**Required action**
Print each entry verbatim.

**Entries provided**
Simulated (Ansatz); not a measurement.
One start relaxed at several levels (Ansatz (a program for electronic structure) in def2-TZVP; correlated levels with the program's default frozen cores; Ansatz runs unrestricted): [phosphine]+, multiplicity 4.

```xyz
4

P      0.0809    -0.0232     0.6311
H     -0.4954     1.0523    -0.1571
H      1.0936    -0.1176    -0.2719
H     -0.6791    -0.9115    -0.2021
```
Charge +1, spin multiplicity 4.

**Task answer**
Simulated (Ansatz); not a measurement.
One start relaxed at several levels (Ansatz (a program for electronic structure) in def2-TZVP; correlated levels with the program's default frozen cores; Ansatz runs unrestricted): [phosphine]+, multiplicity 4.

```xyz
4

P      0.0809    -0.0232     0.6311
H     -0.4954     1.0523    -0.1571
H      1.0936    -0.1176    -0.2719
H     -0.6791    -0.9115    -0.2021
```
Charge +1, spin multiplicity 4.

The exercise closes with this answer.